EXERCISE
In the entries that follow, the first line to write out is the one containing "### 3. Bands along the symmetry lines", and the last is the one containing "The cheap functional". Reproduce that stretch exactly, with nothing before or after it.

*** DATA ***

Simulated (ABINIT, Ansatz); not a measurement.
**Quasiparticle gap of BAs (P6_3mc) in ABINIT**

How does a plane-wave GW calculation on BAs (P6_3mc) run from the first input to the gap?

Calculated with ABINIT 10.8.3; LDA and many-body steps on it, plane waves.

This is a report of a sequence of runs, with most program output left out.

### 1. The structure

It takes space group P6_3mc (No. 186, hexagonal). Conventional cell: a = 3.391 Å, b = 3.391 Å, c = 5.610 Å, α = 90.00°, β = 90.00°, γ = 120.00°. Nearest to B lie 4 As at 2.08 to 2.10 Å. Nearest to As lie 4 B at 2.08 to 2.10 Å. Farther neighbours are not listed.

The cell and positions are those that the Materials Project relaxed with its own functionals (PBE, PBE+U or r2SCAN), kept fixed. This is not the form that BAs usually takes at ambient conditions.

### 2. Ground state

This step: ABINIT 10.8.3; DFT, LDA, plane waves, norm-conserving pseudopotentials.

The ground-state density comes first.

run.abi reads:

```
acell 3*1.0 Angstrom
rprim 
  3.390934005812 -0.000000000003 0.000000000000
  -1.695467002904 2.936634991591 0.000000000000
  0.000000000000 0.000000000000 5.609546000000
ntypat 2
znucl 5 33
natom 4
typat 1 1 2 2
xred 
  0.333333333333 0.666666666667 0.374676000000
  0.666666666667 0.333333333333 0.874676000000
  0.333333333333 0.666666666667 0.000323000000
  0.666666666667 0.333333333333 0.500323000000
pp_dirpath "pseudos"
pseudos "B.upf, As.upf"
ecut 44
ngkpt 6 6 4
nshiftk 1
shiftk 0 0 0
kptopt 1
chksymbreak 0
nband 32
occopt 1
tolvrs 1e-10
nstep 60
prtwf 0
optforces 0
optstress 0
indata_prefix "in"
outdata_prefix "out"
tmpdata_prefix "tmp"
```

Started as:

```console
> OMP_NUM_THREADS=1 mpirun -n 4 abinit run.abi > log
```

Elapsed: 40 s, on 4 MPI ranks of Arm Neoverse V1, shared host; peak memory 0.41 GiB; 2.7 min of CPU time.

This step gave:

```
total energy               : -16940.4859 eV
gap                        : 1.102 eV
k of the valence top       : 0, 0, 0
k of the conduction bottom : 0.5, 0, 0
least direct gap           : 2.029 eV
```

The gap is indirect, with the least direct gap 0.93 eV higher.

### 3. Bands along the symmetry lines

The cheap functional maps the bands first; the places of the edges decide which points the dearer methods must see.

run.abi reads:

*** End of DATA ***

EXERCISE RESPONSE
### 3. Bands along the symmetry lines

The cheap functional maps the bands first; the places of the edges decide which points the dearer methods must see.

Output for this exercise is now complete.